[Data extracts]

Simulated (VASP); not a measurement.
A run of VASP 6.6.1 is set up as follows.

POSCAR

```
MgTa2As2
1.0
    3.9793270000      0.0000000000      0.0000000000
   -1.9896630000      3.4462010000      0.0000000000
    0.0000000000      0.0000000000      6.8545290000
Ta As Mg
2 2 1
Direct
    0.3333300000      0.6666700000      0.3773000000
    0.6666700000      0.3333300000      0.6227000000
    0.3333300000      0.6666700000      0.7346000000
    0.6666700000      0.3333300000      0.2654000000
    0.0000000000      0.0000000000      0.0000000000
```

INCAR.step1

[/Data extracts]

### Required action
Repeat the data precisely, line by line.

### Task result
Simulated (VASP); not a measurement.
A run of VASP 6.6.1 is set up as follows.

POSCAR

```
MgTa2As2
1.0
    3.9793270000      0.0000000000      0.0000000000
   -1.9896630000      3.4462010000      0.0000000000
    0.0000000000      0.0000000000      6.8545290000
Ta As Mg
2 2 1
Direct
    0.3333300000      0.6666700000      0.3773000000
    0.6666700000      0.3333300000      0.6227000000
    0.3333300000      0.6666700000      0.7346000000
    0.6666700000      0.3333300000      0.2654000000
    0.0000000000      0.0000000000      0.0000000000
```

INCAR.step1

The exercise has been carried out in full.